(WORK ITEM): Could you write out the data that follows, exactly and in full?

(RECORDS PROVIDED):
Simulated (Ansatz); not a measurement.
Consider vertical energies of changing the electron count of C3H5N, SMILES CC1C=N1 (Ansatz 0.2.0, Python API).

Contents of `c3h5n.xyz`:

(TASK OUTPUT):
Simulated (Ansatz); not a measurement.
Consider vertical energies of changing the electron count of C3H5N, SMILES CC1C=N1 (Ansatz 0.2.0, Python API).

Contents of `c3h5n.xyz`:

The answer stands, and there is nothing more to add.